Supplied records:
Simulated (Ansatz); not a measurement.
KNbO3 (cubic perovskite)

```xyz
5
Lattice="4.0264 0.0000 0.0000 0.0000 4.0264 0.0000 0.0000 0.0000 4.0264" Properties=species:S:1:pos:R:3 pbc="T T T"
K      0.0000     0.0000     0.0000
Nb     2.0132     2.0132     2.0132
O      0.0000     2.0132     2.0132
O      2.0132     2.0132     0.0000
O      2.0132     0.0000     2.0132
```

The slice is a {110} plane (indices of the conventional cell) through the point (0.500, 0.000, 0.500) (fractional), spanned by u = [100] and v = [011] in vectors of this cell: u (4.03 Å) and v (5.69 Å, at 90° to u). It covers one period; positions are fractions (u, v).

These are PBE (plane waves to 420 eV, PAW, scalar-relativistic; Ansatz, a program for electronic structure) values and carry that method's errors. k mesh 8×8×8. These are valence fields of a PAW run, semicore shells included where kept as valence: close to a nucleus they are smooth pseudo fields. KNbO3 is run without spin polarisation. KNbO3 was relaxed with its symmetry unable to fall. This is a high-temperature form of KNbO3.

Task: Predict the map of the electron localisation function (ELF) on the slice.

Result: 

Assignment: Quote the data above verbatim from its first line to the line that includes "Task: Predict the", with both boundary lines retained.

Answer area:
Simulated (Ansatz); not a measurement.
KNbO3 (cubic perovskite)

```xyz
5
Lattice="4.0264 0.0000 0.0000 0.0000 4.0264 0.0000 0.0000 0.0000 4.0264" Properties=species:S:1:pos:R:3 pbc="T T T"
K      0.0000     0.0000     0.0000
Nb     2.0132     2.0132     2.0132
O      0.0000     2.0132     2.0132
O      2.0132     2.0132     0.0000
O      2.0132     0.0000     2.0132
```

The slice is a {110} plane (indices of the conventional cell) through the point (0.500, 0.000, 0.500) (fractional), spanned by u = [100] and v = [011] in vectors of this cell: u (4.03 Å) and v (5.69 Å, at 90° to u). It covers one period; positions are fractions (u, v).

These are PBE (plane waves to 420 eV, PAW, scalar-relativistic; Ansatz, a program for electronic structure) values and carry that method's errors. k mesh 8×8×8. These are valence fields of a PAW run, semicore shells included where kept as valence: close to a nucleus they are smooth pseudo fields. KNbO3 is run without spin polarisation. KNbO3 was relaxed with its symmetry unable to fall. This is a high-temperature form of KNbO3.

Task: Predict the map of the electron localisation function (ELF) on the slice.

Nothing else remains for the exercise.